§
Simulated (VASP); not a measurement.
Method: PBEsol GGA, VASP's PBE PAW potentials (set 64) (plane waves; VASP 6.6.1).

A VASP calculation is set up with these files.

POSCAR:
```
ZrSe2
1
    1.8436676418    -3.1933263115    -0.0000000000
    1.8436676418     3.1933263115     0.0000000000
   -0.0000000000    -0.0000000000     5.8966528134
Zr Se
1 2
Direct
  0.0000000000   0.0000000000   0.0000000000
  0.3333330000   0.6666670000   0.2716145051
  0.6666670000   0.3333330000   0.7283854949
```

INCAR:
§

* Work item: Transcribe every record. Match each line exactly.

* Exercise answer:
Simulated (VASP); not a measurement.
Method: PBEsol GGA, VASP's PBE PAW potentials (set 64) (plane waves; VASP 6.6.1).

A VASP calculation is set up with these files.

POSCAR:
```
ZrSe2
1
    1.8436676418    -3.1933263115    -0.0000000000
    1.8436676418     3.1933263115     0.0000000000
   -0.0000000000    -0.0000000000     5.8966528134
Zr Se
1 2
Direct
  0.0000000000   0.0000000000   0.0000000000
  0.3333330000   0.6666670000   0.2716145051
  0.6666670000   0.3333330000   0.7283854949
```

INCAR:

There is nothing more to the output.